--

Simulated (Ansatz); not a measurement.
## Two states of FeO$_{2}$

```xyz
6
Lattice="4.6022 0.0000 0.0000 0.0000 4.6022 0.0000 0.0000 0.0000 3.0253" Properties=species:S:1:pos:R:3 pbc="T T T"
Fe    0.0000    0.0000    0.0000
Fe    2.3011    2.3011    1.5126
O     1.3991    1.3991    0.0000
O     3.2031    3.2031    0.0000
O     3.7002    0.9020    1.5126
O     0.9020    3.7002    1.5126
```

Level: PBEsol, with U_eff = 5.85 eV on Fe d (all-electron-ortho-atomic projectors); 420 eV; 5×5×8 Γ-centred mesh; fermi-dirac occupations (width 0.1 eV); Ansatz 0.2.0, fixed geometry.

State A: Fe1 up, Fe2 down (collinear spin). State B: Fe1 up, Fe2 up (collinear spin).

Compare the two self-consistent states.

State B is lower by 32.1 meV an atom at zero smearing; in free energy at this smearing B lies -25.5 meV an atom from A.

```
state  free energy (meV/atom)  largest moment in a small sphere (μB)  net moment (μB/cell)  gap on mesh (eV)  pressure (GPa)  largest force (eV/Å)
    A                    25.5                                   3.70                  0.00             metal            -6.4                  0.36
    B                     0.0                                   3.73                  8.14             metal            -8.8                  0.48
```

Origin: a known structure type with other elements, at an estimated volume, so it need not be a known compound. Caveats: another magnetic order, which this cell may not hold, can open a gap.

--

● **Work item**: Output each line of the records above exactly, beginning at the first, and stop once the line containing "Level: PBEsol, with" has been output.

● **Response**:
Simulated (Ansatz); not a measurement.
## Two states of FeO$_{2}$

```xyz
6
Lattice="4.6022 0.0000 0.0000 0.0000 4.6022 0.0000 0.0000 0.0000 3.0253" Properties=species:S:1:pos:R:3 pbc="T T T"
Fe    0.0000    0.0000    0.0000
Fe    2.3011    2.3011    1.5126
O     1.3991    1.3991    0.0000
O     3.2031    3.2031    0.0000
O     3.7002    0.9020    1.5126
O     0.9020    3.7002    1.5126
```

Level: PBEsol, with U_eff = 5.85 eV on Fe d (all-electron-ortho-atomic projectors); 420 eV; 5×5×8 Γ-centred mesh; fermi-dirac occupations (width 0.1 eV); Ansatz 0.2.0, fixed geometry.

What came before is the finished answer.